> WORK ORDER:
Starting at the top of the entries below, print each line exactly until the line with "Aim: the gap" has been printed too.

> PROVIDED MATERIAL:
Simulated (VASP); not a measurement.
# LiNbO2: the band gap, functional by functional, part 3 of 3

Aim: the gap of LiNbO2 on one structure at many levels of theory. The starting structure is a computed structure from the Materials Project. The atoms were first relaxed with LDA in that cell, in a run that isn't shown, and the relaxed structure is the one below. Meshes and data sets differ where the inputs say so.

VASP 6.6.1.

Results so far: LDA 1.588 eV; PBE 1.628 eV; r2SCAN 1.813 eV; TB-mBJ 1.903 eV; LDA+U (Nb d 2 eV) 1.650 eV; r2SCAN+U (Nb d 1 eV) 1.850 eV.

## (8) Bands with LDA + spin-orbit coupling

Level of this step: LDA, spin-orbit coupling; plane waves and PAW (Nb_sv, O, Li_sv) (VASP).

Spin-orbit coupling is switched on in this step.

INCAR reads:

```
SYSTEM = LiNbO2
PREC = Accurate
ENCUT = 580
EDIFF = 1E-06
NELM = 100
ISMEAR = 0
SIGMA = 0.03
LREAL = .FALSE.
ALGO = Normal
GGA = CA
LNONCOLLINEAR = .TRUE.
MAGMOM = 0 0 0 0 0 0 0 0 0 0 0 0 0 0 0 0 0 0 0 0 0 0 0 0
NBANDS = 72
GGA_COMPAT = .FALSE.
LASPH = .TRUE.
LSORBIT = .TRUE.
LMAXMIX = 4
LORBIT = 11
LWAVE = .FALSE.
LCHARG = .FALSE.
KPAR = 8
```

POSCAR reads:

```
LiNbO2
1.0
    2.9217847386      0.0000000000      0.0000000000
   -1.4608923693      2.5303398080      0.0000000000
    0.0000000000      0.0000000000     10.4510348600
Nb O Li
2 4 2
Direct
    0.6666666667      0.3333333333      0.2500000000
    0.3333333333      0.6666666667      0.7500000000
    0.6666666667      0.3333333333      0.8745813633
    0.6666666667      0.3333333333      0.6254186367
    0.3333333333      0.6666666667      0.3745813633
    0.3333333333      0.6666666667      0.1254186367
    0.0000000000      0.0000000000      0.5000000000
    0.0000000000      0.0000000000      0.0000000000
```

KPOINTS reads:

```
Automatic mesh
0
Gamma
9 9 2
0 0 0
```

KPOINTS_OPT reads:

> ANSWER AREA:
Simulated (VASP); not a measurement.
# LiNbO2: the band gap, functional by functional, part 3 of 3

Aim: the gap of LiNbO2 on one structure at many levels of theory. The starting structure is a computed structure from the Materials Project. The atoms were first relaxed with LDA in that cell, in a run that isn't shown, and the relaxed structure is the one below. Meshes and data sets differ where the inputs say so.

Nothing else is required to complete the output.